**Requirement:** The complete listing, repeated precisely, must form the answer.

**Given data:**
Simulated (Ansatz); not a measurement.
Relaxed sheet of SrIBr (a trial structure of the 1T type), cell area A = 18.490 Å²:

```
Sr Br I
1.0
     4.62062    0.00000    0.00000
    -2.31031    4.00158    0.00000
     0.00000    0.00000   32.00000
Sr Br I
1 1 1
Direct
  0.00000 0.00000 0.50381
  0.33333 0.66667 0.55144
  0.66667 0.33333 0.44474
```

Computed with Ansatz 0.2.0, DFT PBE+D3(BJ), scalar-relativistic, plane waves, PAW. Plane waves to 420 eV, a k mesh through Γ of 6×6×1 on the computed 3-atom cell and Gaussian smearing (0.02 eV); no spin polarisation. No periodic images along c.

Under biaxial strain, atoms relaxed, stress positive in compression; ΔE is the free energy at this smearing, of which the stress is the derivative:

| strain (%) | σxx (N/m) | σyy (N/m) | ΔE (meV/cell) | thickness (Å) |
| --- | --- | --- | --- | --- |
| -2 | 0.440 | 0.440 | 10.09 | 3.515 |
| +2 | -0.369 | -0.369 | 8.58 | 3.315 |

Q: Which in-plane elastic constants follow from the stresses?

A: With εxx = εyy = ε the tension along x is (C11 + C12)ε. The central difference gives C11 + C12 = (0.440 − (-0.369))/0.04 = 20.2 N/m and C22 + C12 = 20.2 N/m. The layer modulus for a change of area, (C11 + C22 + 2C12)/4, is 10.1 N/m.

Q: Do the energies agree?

**Task result:**
Simulated (Ansatz); not a measurement.
Relaxed sheet of SrIBr (a trial structure of the 1T type), cell area A = 18.490 Å²:

```
Sr Br I
1.0
     4.62062    0.00000    0.00000
    -2.31031    4.00158    0.00000
     0.00000    0.00000   32.00000
Sr Br I
1 1 1
Direct
  0.00000 0.00000 0.50381
  0.33333 0.66667 0.55144
  0.66667 0.33333 0.44474
```

Computed with Ansatz 0.2.0, DFT PBE+D3(BJ), scalar-relativistic, plane waves, PAW. Plane waves to 420 eV, a k mesh through Γ of 6×6×1 on the computed 3-atom cell and Gaussian smearing (0.02 eV); no spin polarisation. No periodic images along c.

Under biaxial strain, atoms relaxed, stress positive in compression; ΔE is the free energy at this smearing, of which the stress is the derivative:

| strain (%) | σxx (N/m) | σyy (N/m) | ΔE (meV/cell) | thickness (Å) |
| --- | --- | --- | --- | --- |
| -2 | 0.440 | 0.440 | 10.09 | 3.515 |
| +2 | -0.369 | -0.369 | 8.58 | 3.315 |

Q: Which in-plane elastic constants follow from the stresses?

A: With εxx = εyy = ε the tension along x is (C11 + C12)ε. The central difference gives C11 + C12 = (0.440 − (-0.369))/0.04 = 20.2 N/m and C22 + C12 = 20.2 N/m. The layer modulus for a change of area, (C11 + C22 + 2C12)/4, is 10.1 N/m.

Q: Do the energies agree?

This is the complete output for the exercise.